Work item — Transcribe the data in full; each line must match exactly.

- Opening Delimiter -

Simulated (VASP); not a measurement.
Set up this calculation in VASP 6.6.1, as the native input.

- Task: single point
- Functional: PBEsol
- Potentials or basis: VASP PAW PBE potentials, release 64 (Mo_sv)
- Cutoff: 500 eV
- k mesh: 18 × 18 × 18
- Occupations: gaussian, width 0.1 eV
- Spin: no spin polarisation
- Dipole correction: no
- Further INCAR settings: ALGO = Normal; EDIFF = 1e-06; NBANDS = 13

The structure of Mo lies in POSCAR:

- Closing Delimiter -

Response area —
Simulated (VASP); not a measurement.
Set up this calculation in VASP 6.6.1, as the native input.

- Task: single point
- Functional: PBEsol
- Potentials or basis: VASP PAW PBE potentials, release 64 (Mo_sv)
- Cutoff: 500 eV
- k mesh: 18 × 18 × 18
- Occupations: gaussian, width 0.1 eV
- Spin: no spin polarisation
- Dipole correction: no
- Further INCAR settings: ALGO = Normal; EDIFF = 1e-06; NBANDS = 13

The structure of Mo lies in POSCAR:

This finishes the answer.